> [Activity]
Please reproduce the full listing exactly, with nothing added.

> [Records provided]
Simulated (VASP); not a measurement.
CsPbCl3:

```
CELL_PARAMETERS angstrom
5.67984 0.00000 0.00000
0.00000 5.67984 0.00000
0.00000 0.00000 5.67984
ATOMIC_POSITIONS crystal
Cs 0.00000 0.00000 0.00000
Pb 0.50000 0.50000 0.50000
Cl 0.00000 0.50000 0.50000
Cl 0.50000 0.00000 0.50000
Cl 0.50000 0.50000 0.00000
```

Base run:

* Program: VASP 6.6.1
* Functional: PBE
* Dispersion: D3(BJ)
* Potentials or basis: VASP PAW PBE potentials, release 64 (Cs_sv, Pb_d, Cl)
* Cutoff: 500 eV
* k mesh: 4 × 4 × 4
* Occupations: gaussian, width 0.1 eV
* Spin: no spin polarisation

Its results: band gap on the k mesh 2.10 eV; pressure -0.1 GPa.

> [Response area]
Simulated (VASP); not a measurement.
CsPbCl3:

```
CELL_PARAMETERS angstrom
5.67984 0.00000 0.00000
0.00000 5.67984 0.00000
0.00000 0.00000 5.67984
ATOMIC_POSITIONS crystal
Cs 0.00000 0.00000 0.00000
Pb 0.50000 0.50000 0.50000
Cl 0.00000 0.50000 0.50000
Cl 0.50000 0.00000 0.50000
Cl 0.50000 0.50000 0.00000
```

Base run:

* Program: VASP 6.6.1
* Functional: PBE
* Dispersion: D3(BJ)
* Potentials or basis: VASP PAW PBE potentials, release 64 (Cs_sv, Pb_d, Cl)
* Cutoff: 500 eV
* k mesh: 4 × 4 × 4
* Occupations: gaussian, width 0.1 eV
* Spin: no spin polarisation

Its results: band gap on the k mesh 2.10 eV; pressure -0.1 GPa.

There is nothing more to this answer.